▸ **SOURCE INFORMATION**:
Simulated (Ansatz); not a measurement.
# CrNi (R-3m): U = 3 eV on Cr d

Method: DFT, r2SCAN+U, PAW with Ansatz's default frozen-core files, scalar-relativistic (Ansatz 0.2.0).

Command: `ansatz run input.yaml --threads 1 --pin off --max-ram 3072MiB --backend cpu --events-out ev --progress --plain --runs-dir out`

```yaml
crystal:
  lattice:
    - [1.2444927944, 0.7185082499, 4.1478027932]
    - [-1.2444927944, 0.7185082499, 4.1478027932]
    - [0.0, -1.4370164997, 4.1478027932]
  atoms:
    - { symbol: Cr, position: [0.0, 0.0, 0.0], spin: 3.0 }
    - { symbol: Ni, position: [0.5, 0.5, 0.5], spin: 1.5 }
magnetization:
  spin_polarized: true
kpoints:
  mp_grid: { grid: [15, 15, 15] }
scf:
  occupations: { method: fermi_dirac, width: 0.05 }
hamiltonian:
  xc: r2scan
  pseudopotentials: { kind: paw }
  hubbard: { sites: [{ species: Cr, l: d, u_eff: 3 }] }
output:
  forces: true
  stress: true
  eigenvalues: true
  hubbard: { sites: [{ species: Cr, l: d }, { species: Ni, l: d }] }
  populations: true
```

▸ **EXERCISE**: Exact output of every entry is required.

▸ **ANSWER AREA**:
Simulated (Ansatz); not a measurement.
# CrNi (R-3m): U = 3 eV on Cr d

Method: DFT, r2SCAN+U, PAW with Ansatz's default frozen-core files, scalar-relativistic (Ansatz 0.2.0).

Command: `ansatz run input.yaml --threads 1 --pin off --max-ram 3072MiB --backend cpu --events-out ev --progress --plain --runs-dir out`

```yaml
crystal:
  lattice:
    - [1.2444927944, 0.7185082499, 4.1478027932]
    - [-1.2444927944, 0.7185082499, 4.1478027932]
    - [0.0, -1.4370164997, 4.1478027932]
  atoms:
    - { symbol: Cr, position: [0.0, 0.0, 0.0], spin: 3.0 }
    - { symbol: Ni, position: [0.5, 0.5, 0.5], spin: 1.5 }
magnetization:
  spin_polarized: true
kpoints:
  mp_grid: { grid: [15, 15, 15] }
scf:
  occupations: { method: fermi_dirac, width: 0.05 }
hamiltonian:
  xc: r2scan
  pseudopotentials: { kind: paw }
  hubbard: { sites: [{ species: Cr, l: d, u_eff: 3 }] }
output:
  forces: true
  stress: true
  eigenvalues: true
  hubbard: { sites: [{ species: Cr, l: d }, { species: Ni, l: d }] }
  populations: true
```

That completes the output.